Dataset records |
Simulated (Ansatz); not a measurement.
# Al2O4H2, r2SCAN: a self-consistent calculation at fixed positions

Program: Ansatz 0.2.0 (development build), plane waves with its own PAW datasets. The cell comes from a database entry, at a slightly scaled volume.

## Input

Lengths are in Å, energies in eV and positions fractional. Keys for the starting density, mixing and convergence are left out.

Task item |
Please copy out every line shown above, exactly.

Response |
Simulated (Ansatz); not a measurement.
# Al2O4H2, r2SCAN: a self-consistent calculation at fixed positions

Program: Ansatz 0.2.0 (development build), plane waves with its own PAW datasets. The cell comes from a database entry, at a slightly scaled volume.

## Input

Lengths are in Å, energies in eV and positions fractional. Keys for the starting density, mixing and convergence are left out.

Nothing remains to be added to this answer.